━━━ DATA FOR REVIEW ━━━
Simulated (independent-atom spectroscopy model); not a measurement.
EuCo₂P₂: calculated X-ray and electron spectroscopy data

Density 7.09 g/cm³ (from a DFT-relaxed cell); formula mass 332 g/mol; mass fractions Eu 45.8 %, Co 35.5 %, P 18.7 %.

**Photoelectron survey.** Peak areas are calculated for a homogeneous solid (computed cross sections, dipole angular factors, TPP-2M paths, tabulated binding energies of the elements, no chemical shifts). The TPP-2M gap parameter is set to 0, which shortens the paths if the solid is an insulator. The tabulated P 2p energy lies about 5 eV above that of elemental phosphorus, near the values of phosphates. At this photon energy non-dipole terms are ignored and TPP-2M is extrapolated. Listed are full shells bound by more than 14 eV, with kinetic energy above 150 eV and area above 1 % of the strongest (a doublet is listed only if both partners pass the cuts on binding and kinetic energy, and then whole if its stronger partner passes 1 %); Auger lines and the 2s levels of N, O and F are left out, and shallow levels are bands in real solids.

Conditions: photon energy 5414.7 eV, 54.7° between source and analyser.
━━━

■ **EXERCISE**:
Reproduce the full listing above, keeping every line intact.

■ **TASK RESPONSE**:
Simulated (independent-atom spectroscopy model); not a measurement.
EuCo₂P₂: calculated X-ray and electron spectroscopy data

Density 7.09 g/cm³ (from a DFT-relaxed cell); formula mass 332 g/mol; mass fractions Eu 45.8 %, Co 35.5 %, P 18.7 %.

**Photoelectron survey.** Peak areas are calculated for a homogeneous solid (computed cross sections, dipole angular factors, TPP-2M paths, tabulated binding energies of the elements, no chemical shifts). The TPP-2M gap parameter is set to 0, which shortens the paths if the solid is an insulator. The tabulated P 2p energy lies about 5 eV above that of elemental phosphorus, near the values of phosphates. At this photon energy non-dipole terms are ignored and TPP-2M is extrapolated. Listed are full shells bound by more than 14 eV, with kinetic energy above 150 eV and area above 1 % of the strongest (a doublet is listed only if both partners pass the cuts on binding and kinetic energy, and then whole if its stronger partner passes 1 %); Auger lines and the 2s levels of N, O and F are left out, and shallow levels are bands in real solids.

Conditions: photon energy 5414.7 eV, 54.7° between source and analyser.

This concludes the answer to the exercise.